● **Required action**
The lines to be extracted run from the start of the listing through the line containing "Theory: DFT PBE, scalar-relativistic, plane"; copy them exactly and nothing else.

+++ Data extracts

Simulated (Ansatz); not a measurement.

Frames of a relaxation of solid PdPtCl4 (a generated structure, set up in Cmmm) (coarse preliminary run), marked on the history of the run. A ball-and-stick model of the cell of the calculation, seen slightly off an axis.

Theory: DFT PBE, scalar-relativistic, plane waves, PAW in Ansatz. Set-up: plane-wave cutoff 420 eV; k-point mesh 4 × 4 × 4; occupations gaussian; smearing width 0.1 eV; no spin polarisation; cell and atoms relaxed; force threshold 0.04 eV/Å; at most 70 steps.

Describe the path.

++++++

● **Written response**
Simulated (Ansatz); not a measurement.

Frames of a relaxation of solid PdPtCl4 (a generated structure, set up in Cmmm) (coarse preliminary run), marked on the history of the run. A ball-and-stick model of the cell of the calculation, seen slightly off an axis.

Theory: DFT PBE, scalar-relativistic, plane waves, PAW in Ansatz. Set-up: plane-wave cutoff 420 eV; k-point mesh 4 × 4 × 4; occupations gaussian; smearing width 0.1 eV; no spin polarisation; cell and atoms relaxed; force threshold 0.04 eV/Å; at most 70 steps.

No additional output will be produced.